Record excerpts>

Segment Open

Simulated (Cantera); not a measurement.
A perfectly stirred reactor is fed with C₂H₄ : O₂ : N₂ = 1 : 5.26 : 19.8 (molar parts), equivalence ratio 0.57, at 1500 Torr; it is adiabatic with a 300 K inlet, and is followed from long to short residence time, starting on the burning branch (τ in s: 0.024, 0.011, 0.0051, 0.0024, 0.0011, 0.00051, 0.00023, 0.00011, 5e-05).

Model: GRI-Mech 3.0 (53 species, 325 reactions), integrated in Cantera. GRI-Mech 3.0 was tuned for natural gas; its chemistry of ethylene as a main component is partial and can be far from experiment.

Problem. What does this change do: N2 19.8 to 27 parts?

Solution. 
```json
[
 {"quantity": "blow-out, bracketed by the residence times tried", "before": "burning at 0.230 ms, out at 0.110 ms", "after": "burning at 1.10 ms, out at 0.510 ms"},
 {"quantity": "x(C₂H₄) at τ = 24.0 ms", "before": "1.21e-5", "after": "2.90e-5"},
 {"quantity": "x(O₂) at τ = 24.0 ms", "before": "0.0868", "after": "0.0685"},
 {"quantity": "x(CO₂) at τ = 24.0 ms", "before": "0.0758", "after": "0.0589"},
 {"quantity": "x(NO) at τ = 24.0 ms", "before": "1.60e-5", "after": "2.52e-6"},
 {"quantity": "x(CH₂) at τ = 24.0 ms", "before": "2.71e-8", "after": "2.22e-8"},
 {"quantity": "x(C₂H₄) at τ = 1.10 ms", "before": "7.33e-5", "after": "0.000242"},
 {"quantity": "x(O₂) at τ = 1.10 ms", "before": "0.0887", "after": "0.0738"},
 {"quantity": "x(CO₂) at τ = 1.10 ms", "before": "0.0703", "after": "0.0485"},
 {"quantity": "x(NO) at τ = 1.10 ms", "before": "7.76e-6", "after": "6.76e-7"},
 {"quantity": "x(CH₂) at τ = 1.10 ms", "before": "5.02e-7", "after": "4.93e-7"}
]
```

Segment Closed

Work request>
Go through the data above from its first line and copy each line exactly, stopping once the line with "A perfectly stirred" has been copied.

Task answer>
Simulated (Cantera); not a measurement.
A perfectly stirred reactor is fed with C₂H₄ : O₂ : N₂ = 1 : 5.26 : 19.8 (molar parts), equivalence ratio 0.57, at 1500 Torr; it is adiabatic with a 300 K inlet, and is followed from long to short residence time, starting on the burning branch (τ in s: 0.024, 0.011, 0.0051, 0.0024, 0.0011, 0.00051, 0.00023, 0.00011, 5e-05).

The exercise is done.